┌──
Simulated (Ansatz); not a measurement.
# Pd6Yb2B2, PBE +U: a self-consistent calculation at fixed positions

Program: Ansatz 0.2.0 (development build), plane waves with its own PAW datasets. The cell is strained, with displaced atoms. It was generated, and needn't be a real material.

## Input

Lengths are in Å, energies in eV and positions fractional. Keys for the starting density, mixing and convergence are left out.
└──

● BRIEF
The response should consist of every record above, reproduced exactly.

● EXERCISE RESPONSE
Simulated (Ansatz); not a measurement.
# Pd6Yb2B2, PBE +U: a self-consistent calculation at fixed positions

Program: Ansatz 0.2.0 (development build), plane waves with its own PAW datasets. The cell is strained, with displaced atoms. It was generated, and needn't be a real material.

## Input

Lengths are in Å, energies in eV and positions fractional. Keys for the starting density, mixing and convergence are left out.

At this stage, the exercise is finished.